[Requirement]: After repeating the line containing "# Monolayer T-HfS2, strain", stop; until then, repeat each line of the listing below exactly, starting with the first.

- - - - -

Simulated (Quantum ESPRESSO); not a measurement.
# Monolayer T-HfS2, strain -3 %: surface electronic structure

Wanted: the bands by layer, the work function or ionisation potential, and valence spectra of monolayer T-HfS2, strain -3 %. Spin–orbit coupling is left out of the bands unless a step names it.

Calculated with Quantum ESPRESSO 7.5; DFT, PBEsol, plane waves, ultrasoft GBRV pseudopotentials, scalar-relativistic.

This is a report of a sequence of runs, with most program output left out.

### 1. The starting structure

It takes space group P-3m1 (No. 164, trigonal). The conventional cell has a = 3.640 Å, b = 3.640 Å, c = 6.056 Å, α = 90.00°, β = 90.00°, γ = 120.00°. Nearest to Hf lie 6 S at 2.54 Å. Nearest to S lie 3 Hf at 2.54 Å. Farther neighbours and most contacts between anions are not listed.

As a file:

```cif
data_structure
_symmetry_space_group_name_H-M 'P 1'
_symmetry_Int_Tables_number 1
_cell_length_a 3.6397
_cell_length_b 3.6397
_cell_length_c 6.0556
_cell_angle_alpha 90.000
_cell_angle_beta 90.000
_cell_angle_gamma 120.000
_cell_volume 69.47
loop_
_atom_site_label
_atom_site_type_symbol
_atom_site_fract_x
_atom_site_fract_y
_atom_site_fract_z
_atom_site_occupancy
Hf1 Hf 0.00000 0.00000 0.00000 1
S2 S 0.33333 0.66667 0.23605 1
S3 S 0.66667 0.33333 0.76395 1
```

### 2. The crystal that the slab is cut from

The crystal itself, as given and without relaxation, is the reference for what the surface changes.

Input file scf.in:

- - - - -

[Task solution]:
Simulated (Quantum ESPRESSO); not a measurement.
# Monolayer T-HfS2, strain -3 %: surface electronic structure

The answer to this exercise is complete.